* REQUIRED ACTION
Please retype the listing below exactly, from its opening line through the line where "Q: Summarise the" appears.

EXTRACTED INFORMATION below:
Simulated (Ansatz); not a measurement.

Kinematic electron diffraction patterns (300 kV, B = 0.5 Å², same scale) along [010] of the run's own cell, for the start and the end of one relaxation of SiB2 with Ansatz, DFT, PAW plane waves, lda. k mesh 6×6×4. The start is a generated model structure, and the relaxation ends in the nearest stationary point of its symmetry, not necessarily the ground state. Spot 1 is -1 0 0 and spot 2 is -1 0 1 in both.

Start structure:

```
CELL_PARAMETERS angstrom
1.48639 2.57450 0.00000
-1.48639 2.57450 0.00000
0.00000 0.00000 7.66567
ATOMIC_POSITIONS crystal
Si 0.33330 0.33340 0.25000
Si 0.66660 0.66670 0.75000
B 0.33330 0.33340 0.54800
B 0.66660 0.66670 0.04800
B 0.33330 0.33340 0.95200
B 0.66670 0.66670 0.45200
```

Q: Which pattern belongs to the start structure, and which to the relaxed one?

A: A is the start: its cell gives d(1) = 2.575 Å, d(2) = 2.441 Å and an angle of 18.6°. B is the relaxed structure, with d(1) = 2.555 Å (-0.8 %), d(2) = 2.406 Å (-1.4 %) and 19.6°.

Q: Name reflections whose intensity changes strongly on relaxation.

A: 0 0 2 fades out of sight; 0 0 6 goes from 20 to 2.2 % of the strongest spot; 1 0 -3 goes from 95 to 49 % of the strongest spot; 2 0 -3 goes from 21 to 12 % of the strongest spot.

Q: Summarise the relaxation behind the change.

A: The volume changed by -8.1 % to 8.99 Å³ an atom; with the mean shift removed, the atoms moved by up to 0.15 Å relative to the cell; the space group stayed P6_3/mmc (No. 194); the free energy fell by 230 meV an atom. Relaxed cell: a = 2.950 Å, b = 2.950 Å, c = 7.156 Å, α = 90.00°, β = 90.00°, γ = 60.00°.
End of EXTRACTED INFORMATION.

* YOUR RESPONSE
Simulated (Ansatz); not a measurement.

Kinematic electron diffraction patterns (300 kV, B = 0.5 Å², same scale) along [010] of the run's own cell, for the start and the end of one relaxation of SiB2 with Ansatz, DFT, PAW plane waves, lda. k mesh 6×6×4. The start is a generated model structure, and the relaxation ends in the nearest stationary point of its symmetry, not necessarily the ground state. Spot 1 is -1 0 0 and spot 2 is -1 0 1 in both.

Start structure:

```
CELL_PARAMETERS angstrom
1.48639 2.57450 0.00000
-1.48639 2.57450 0.00000
0.00000 0.00000 7.66567
ATOMIC_POSITIONS crystal
Si 0.33330 0.33340 0.25000
Si 0.66660 0.66670 0.75000
B 0.33330 0.33340 0.54800
B 0.66660 0.66670 0.04800
B 0.33330 0.33340 0.95200
B 0.66670 0.66670 0.45200
```

Q: Which pattern belongs to the start structure, and which to the relaxed one?

A: A is the start: its cell gives d(1) = 2.575 Å, d(2) = 2.441 Å and an angle of 18.6°. B is the relaxed structure, with d(1) = 2.555 Å (-0.8 %), d(2) = 2.406 Å (-1.4 %) and 19.6°.

Q: Name reflections whose intensity changes strongly on relaxation.

A: 0 0 2 fades out of sight; 0 0 6 goes from 20 to 2.2 % of the strongest spot; 1 0 -3 goes from 95 to 49 % of the strongest spot; 2 0 -3 goes from 21 to 12 % of the strongest spot.

Q: Summarise the relaxation behind the change.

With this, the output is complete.